─── Data for analysis ───

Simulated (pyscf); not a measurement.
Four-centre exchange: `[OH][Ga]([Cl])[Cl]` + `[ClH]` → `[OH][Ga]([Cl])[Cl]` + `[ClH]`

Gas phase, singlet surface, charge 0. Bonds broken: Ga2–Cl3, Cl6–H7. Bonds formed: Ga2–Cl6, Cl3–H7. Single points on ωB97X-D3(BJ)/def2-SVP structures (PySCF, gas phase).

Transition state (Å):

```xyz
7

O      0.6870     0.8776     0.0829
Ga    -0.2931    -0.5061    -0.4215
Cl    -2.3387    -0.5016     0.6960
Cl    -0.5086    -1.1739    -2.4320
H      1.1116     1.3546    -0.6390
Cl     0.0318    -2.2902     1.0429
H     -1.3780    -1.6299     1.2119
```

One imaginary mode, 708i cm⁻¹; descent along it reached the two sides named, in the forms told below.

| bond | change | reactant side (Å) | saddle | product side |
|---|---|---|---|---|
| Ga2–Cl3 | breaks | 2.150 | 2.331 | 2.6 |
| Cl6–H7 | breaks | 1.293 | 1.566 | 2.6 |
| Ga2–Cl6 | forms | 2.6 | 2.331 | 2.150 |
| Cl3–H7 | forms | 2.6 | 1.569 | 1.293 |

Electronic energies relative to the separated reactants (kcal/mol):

───

* _Work order_
Print again each line of the listing above, exactly as it appears.

* _Exercise result_
Simulated (pyscf); not a measurement.
Four-centre exchange: `[OH][Ga]([Cl])[Cl]` + `[ClH]` → `[OH][Ga]([Cl])[Cl]` + `[ClH]`

Gas phase, singlet surface, charge 0. Bonds broken: Ga2–Cl3, Cl6–H7. Bonds formed: Ga2–Cl6, Cl3–H7. Single points on ωB97X-D3(BJ)/def2-SVP structures (PySCF, gas phase).

Transition state (Å):

```xyz
7

O      0.6870     0.8776     0.0829
Ga    -0.2931    -0.5061    -0.4215
Cl    -2.3387    -0.5016     0.6960
Cl    -0.5086    -1.1739    -2.4320
H      1.1116     1.3546    -0.6390
Cl     0.0318    -2.2902     1.0429
H     -1.3780    -1.6299     1.2119
```

One imaginary mode, 708i cm⁻¹; descent along it reached the two sides named, in the forms told below.

| bond | change | reactant side (Å) | saddle | product side |
|---|---|---|---|---|
| Ga2–Cl3 | breaks | 2.150 | 2.331 | 2.6 |
| Cl6–H7 | breaks | 1.293 | 1.566 | 2.6 |
| Ga2–Cl6 | forms | 2.6 | 2.331 | 2.150 |
| Cl3–H7 | forms | 2.6 | 1.569 | 1.293 |

Electronic energies relative to the separated reactants (kcal/mol):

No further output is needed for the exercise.